▸ **Record set**
# # # # # # #

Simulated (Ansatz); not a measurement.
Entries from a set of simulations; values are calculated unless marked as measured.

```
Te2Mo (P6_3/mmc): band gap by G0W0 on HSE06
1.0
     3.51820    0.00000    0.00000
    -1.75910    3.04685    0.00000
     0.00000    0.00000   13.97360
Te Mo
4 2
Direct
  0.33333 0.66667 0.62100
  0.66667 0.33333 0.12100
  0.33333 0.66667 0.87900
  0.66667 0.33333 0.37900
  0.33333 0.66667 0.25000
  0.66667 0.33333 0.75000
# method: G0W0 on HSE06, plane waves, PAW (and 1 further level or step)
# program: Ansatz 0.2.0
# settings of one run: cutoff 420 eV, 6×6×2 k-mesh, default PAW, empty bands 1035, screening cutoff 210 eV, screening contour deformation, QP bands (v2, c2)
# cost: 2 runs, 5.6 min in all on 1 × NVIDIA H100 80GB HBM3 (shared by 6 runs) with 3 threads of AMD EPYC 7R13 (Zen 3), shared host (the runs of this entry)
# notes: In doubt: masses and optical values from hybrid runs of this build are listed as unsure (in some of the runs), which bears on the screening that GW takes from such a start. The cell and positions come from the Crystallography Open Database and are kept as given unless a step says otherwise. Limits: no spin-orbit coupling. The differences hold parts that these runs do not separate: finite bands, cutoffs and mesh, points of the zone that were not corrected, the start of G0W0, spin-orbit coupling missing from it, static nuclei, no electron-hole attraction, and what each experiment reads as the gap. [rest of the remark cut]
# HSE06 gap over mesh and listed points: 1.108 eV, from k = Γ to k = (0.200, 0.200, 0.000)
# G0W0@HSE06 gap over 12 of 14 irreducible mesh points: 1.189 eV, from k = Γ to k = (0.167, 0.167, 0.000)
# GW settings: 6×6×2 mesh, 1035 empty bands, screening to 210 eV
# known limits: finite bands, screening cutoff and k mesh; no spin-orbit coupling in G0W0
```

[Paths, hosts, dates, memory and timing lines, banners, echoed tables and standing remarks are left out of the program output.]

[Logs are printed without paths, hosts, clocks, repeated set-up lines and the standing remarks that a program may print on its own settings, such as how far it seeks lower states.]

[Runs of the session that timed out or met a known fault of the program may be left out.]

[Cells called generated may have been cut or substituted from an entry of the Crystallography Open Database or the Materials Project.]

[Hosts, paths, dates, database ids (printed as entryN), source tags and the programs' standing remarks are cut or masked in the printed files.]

# # # # # # #

▸ **Work request**
Copy out precisely the lines from the line with "[Runs of the" to the line with "[Cells called generated" in the material above, including those two lines and omitting all the rest.

▸ **Your solution**
[Runs of the session that timed out or met a known fault of the program may be left out.]

[Cells called generated may have been cut or substituted from an entry of the Crystallography Open Database or the Materials Project.]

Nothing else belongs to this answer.